Repeat the whole listing exactly as it appears.

─── DATASET
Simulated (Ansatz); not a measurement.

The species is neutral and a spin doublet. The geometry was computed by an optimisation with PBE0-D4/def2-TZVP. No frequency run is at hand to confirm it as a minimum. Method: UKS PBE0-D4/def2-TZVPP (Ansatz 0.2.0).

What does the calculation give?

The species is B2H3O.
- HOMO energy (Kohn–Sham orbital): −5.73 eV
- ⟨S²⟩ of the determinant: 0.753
──────

## [WRITTEN SOLUTION]
Simulated (Ansatz); not a measurement.

The species is neutral and a spin doublet. The geometry was computed by an optimisation with PBE0-D4/def2-TZVP. No frequency run is at hand to confirm it as a minimum. Method: UKS PBE0-D4/def2-TZVPP (Ansatz 0.2.0).

What does the calculation give?

The species is B2H3O.
- HOMO energy (Kohn–Sham orbital): −5.73 eV
- ⟨S²⟩ of the determinant: 0.753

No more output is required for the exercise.